***** GIVEN INFORMATION *****

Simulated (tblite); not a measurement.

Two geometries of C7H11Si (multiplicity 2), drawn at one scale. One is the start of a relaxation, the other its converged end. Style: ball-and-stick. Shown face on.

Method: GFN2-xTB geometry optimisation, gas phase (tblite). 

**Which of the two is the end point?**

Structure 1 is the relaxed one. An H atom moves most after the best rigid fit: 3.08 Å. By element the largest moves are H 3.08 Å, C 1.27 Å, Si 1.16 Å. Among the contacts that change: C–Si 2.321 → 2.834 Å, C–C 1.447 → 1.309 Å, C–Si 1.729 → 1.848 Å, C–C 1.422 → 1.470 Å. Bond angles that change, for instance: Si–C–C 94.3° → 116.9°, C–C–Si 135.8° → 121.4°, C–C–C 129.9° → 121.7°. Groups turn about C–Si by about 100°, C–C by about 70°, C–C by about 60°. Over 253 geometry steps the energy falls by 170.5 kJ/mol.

*****

* WORK TASK:
Everything from the line with "Method: GFN2-xTB geometry" through the line with "the end point?**" should be written out exactly as it appears above, end lines included, and nothing outside that range.

* EXERCISE ANSWER:
Method: GFN2-xTB geometry optimisation, gas phase (tblite). 

**Which of the two is the end point?**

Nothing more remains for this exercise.